> Dataset extract:
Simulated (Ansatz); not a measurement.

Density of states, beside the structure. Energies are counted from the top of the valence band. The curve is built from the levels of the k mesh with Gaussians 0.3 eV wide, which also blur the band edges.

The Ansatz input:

> Work instruction:
Repeat every line of the data, exactly and in full.

> Expected answer:
Simulated (Ansatz); not a measurement.

Density of states, beside the structure. Energies are counted from the top of the valence band. The curve is built from the levels of the k mesh with Gaussians 0.3 eV wide, which also blur the band edges.

The Ansatz input:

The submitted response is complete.